(Action item)
Print verbatim the opening line of the material and every subsequent line through the one containing "## X-ray fluorescence of CaTl₂O₄".

-----
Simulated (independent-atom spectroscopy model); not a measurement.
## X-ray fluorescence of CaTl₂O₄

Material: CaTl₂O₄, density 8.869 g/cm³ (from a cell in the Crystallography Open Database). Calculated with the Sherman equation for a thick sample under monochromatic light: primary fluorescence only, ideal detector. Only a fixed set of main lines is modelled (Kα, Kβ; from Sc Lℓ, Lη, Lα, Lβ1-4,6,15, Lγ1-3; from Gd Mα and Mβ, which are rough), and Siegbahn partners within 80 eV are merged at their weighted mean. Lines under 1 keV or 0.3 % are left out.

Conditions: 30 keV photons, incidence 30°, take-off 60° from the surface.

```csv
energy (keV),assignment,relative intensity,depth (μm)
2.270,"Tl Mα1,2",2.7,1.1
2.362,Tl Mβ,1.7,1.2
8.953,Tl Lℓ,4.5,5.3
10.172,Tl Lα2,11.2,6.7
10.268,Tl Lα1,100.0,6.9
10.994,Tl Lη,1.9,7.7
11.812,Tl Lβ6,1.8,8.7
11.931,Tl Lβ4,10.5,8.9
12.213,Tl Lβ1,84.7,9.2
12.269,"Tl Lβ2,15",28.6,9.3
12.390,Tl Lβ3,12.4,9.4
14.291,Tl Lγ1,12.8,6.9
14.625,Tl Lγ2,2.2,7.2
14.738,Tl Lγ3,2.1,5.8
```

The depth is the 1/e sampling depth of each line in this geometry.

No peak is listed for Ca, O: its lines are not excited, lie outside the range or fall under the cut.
-----

(Result)
Simulated (independent-atom spectroscopy model); not a measurement.
## X-ray fluorescence of CaTl₂O₄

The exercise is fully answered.